MATERIAL PROVIDED below:

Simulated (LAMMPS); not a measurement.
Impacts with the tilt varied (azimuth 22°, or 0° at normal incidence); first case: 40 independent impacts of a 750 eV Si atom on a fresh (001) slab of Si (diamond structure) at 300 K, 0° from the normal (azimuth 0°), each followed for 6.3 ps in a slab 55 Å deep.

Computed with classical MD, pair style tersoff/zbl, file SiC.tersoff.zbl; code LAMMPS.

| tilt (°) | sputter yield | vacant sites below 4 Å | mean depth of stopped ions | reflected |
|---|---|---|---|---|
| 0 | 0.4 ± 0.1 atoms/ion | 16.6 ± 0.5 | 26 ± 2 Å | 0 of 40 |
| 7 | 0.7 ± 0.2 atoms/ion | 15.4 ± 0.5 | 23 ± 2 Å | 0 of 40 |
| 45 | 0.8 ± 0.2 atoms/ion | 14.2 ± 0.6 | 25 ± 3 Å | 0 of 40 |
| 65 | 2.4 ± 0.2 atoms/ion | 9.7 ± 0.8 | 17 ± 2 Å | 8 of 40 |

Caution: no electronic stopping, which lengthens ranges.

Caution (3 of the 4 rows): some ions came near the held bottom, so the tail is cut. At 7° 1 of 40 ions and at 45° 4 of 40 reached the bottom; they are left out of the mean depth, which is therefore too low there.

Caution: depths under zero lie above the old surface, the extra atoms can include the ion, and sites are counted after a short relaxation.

End of MATERIAL PROVIDED.

ACTIVITY:
Which lines above run from the one containing "Computed with classical" to the one containing "Caution: no electronic"? Give them again exactly, both ends included.

ANSWER BOX:
Computed with classical MD, pair style tersoff/zbl, file SiC.tersoff.zbl; code LAMMPS.

| tilt (°) | sputter yield | vacant sites below 4 Å | mean depth of stopped ions | reflected |
|---|---|---|---|---|
| 0 | 0.4 ± 0.1 atoms/ion | 16.6 ± 0.5 | 26 ± 2 Å | 0 of 40 |
| 7 | 0.7 ± 0.2 atoms/ion | 15.4 ± 0.5 | 23 ± 2 Å | 0 of 40 |
| 45 | 0.8 ± 0.2 atoms/ion | 14.2 ± 0.6 | 25 ± 3 Å | 0 of 40 |
| 65 | 2.4 ± 0.2 atoms/ion | 9.7 ± 0.8 | 17 ± 2 Å | 8 of 40 |

Caution: no electronic stopping, which lengthens ranges.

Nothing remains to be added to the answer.